__Action item__:
When you repeat the listing, keep every character as it is.

Information below:

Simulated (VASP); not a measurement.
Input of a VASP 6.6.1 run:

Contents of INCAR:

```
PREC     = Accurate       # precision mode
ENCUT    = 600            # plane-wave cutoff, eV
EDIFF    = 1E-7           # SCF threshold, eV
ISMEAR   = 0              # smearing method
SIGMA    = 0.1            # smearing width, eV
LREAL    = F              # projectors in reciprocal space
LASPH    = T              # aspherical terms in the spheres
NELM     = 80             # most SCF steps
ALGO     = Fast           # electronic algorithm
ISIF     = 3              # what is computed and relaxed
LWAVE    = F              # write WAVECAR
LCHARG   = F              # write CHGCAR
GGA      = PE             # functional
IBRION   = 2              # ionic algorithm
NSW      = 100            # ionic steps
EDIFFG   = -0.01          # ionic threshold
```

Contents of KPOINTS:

End of Information.

__Response box__:
Simulated (VASP); not a measurement.
Input of a VASP 6.6.1 run:

Contents of INCAR:

```
PREC     = Accurate       # precision mode
ENCUT    = 600            # plane-wave cutoff, eV
EDIFF    = 1E-7           # SCF threshold, eV
ISMEAR   = 0              # smearing method
SIGMA    = 0.1            # smearing width, eV
LREAL    = F              # projectors in reciprocal space
LASPH    = T              # aspherical terms in the spheres
NELM     = 80             # most SCF steps
ALGO     = Fast           # electronic algorithm
ISIF     = 3              # what is computed and relaxed
LWAVE    = F              # write WAVECAR
LCHARG   = F              # write CHGCAR
GGA      = PE             # functional
IBRION   = 2              # ionic algorithm
NSW      = 100            # ionic steps
EDIFFG   = -0.01          # ionic threshold
```

Contents of KPOINTS:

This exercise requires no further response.